::::::::::

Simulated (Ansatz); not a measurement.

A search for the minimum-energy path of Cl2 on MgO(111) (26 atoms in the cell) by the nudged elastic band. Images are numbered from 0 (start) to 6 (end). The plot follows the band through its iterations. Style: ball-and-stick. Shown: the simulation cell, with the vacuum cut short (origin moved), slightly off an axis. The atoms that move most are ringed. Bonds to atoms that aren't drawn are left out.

::::::::::

Exercise:
Your response must consist of every line above, reproduced exactly.

Response box:
Simulated (Ansatz); not a measurement.

A search for the minimum-energy path of Cl2 on MgO(111) (26 atoms in the cell) by the nudged elastic band. Images are numbered from 0 (start) to 6 (end). The plot follows the band through its iterations. Style: ball-and-stick. Shown: the simulation cell, with the vacuum cut short (origin moved), slightly off an axis. The atoms that move most are ringed. Bonds to atoms that aren't drawn are left out.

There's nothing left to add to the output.